▶ _RECORD EXTRACTS_:
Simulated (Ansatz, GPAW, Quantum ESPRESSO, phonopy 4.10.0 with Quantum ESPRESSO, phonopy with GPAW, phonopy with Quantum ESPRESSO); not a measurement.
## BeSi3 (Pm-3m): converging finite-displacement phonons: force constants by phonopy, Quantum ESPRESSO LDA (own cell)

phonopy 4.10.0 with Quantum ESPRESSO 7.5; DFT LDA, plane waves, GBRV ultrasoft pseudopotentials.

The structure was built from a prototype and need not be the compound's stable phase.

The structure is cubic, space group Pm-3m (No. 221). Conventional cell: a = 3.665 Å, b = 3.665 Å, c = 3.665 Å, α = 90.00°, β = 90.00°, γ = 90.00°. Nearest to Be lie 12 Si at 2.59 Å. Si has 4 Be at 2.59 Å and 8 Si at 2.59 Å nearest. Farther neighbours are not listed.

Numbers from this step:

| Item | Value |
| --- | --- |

▶ _REQUIREMENT_:
A word-for-word copy of the full listing is required.

▶ _TASK SOLUTION_:
Simulated (Ansatz, GPAW, Quantum ESPRESSO, phonopy 4.10.0 with Quantum ESPRESSO, phonopy with GPAW, phonopy with Quantum ESPRESSO); not a measurement.
## BeSi3 (Pm-3m): converging finite-displacement phonons: force constants by phonopy, Quantum ESPRESSO LDA (own cell)

phonopy 4.10.0 with Quantum ESPRESSO 7.5; DFT LDA, plane waves, GBRV ultrasoft pseudopotentials.

The structure was built from a prototype and need not be the compound's stable phase.

The structure is cubic, space group Pm-3m (No. 221). Conventional cell: a = 3.665 Å, b = 3.665 Å, c = 3.665 Å, α = 90.00°, β = 90.00°, γ = 90.00°. Nearest to Be lie 12 Si at 2.59 Å. Si has 4 Be at 2.59 Å and 8 Si at 2.59 Å nearest. Farther neighbours are not listed.

Numbers from this step:

| Item | Value |
| --- | --- |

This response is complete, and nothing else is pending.